-------- Source information --------

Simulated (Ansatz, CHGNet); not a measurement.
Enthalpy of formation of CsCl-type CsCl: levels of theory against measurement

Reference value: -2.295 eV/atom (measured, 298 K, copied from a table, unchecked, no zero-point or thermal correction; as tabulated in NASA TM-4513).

--------

Activity:
Write a verbatim copy of the listing above.

Task answer:
Simulated (Ansatz, CHGNet); not a measurement.
Enthalpy of formation of CsCl-type CsCl: levels of theory against measurement

Reference value: -2.295 eV/atom (measured, 298 K, copied from a table, unchecked, no zero-point or thermal correction; as tabulated in NASA TM-4513).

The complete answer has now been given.